___ Record extracts ___
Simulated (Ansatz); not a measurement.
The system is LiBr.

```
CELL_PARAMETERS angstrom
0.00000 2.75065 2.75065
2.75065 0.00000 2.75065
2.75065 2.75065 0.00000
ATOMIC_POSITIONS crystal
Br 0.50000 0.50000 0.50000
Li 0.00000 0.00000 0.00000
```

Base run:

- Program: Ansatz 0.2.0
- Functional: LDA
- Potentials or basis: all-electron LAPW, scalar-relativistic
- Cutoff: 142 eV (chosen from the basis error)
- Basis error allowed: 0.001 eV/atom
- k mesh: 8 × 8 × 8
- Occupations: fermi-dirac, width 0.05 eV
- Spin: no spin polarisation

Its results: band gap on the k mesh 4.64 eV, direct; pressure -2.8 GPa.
___

▶ _Work task_
Print out each record above exactly, with nothing omitted.

▶ _Task solution_
Simulated (Ansatz); not a measurement.
The system is LiBr.

```
CELL_PARAMETERS angstrom
0.00000 2.75065 2.75065
2.75065 0.00000 2.75065
2.75065 2.75065 0.00000
ATOMIC_POSITIONS crystal
Br 0.50000 0.50000 0.50000
Li 0.00000 0.00000 0.00000
```

Base run:

- Program: Ansatz 0.2.0
- Functional: LDA
- Potentials or basis: all-electron LAPW, scalar-relativistic
- Cutoff: 142 eV (chosen from the basis error)
- Basis error allowed: 0.001 eV/atom
- k mesh: 8 × 8 × 8
- Occupations: fermi-dirac, width 0.05 eV
- Spin: no spin polarisation

Its results: band gap on the k mesh 4.64 eV, direct; pressure -2.8 GPa.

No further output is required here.